━━━━━━━━━━━━━━━━━━━━━━━━━━━━━━

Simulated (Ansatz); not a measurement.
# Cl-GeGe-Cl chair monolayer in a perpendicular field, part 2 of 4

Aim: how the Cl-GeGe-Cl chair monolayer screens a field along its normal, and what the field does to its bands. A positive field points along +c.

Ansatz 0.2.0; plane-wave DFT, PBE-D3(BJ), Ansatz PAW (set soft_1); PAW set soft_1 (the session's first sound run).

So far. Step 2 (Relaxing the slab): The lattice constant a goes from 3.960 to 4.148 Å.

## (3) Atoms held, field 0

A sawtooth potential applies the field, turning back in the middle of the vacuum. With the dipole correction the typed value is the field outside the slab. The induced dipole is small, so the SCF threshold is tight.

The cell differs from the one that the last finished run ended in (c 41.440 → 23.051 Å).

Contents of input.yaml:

━━━━━━━━━━━━━━━━━━━━━━━━━━━━━━

# Work order
Only one span is wanted. It runs from the first line of the listing through the line with "Ansatz 0.2.0; plane-wave", and each line must match exactly.

# Answer section
Simulated (Ansatz); not a measurement.
# Cl-GeGe-Cl chair monolayer in a perpendicular field, part 2 of 4

Aim: how the Cl-GeGe-Cl chair monolayer screens a field along its normal, and what the field does to its bands. A positive field points along +c.

Ansatz 0.2.0; plane-wave DFT, PBE-D3(BJ), Ansatz PAW (set soft_1); PAW set soft_1 (the session's first sound run).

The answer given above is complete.